▶ _ASSIGNMENT_: Using the data beneath this instruction, retype only the lines from the one that contains "Q: Predict the space" down to the one that contains "-0.14 | 64.81 |", both included, exactly as they appear.

▶ _DATASET EXCERPTS_:
┄┄┄┄┄┄

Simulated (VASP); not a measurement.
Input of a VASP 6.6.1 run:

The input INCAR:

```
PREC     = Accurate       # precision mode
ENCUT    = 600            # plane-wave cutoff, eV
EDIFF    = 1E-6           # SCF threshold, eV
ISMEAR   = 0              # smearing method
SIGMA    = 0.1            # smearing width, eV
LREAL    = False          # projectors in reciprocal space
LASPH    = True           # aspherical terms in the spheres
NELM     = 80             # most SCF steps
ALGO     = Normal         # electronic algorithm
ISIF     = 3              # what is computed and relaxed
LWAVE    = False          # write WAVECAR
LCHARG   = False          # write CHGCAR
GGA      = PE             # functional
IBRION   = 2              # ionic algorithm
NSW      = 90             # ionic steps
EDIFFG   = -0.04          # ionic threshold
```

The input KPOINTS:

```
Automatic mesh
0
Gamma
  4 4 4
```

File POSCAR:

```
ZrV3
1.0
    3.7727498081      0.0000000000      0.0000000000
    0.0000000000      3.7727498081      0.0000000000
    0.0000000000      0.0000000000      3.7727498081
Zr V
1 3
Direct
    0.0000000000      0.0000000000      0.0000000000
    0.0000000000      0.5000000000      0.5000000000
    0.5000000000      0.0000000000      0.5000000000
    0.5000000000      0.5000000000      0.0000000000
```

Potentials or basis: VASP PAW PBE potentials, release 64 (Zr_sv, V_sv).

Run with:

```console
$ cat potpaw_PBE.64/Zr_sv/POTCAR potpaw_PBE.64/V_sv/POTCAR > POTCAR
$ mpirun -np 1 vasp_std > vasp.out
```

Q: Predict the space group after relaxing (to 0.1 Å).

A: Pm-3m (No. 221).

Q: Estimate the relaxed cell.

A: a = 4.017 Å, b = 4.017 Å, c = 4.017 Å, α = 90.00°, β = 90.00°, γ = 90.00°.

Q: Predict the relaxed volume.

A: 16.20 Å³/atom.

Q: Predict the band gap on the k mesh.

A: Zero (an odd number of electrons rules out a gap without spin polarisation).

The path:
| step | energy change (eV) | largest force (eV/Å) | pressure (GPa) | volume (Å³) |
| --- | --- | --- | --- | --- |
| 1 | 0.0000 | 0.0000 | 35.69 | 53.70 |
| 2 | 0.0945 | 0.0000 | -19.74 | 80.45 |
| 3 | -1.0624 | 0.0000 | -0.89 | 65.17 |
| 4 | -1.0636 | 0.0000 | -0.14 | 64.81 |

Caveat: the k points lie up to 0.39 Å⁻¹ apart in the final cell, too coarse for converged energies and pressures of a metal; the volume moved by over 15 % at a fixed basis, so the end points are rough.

┄┄┄┄┄┄

▶ _TASK ANSWER_:
Q: Predict the space group after relaxing (to 0.1 Å).

A: Pm-3m (No. 221).

Q: Estimate the relaxed cell.

A: a = 4.017 Å, b = 4.017 Å, c = 4.017 Å, α = 90.00°, β = 90.00°, γ = 90.00°.

Q: Predict the relaxed volume.

A: 16.20 Å³/atom.

Q: Predict the band gap on the k mesh.

A: Zero (an odd number of electrons rules out a gap without spin polarisation).

The path:
| step | energy change (eV) | largest force (eV/Å) | pressure (GPa) | volume (Å³) |
| --- | --- | --- | --- | --- |
| 1 | 0.0000 | 0.0000 | 35.69 | 53.70 |
| 2 | 0.0945 | 0.0000 | -19.74 | 80.45 |
| 3 | -1.0624 | 0.0000 | -0.89 | 65.17 |
| 4 | -1.0636 | 0.0000 | -0.14 | 64.81 |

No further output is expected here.